Required action
The full set of entries, reproduced exactly, is the expected answer.

Supplied entries
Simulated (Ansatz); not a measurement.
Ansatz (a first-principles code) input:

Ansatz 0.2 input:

Exercise response
Simulated (Ansatz); not a measurement.
Ansatz (a first-principles code) input:

Ansatz 0.2 input:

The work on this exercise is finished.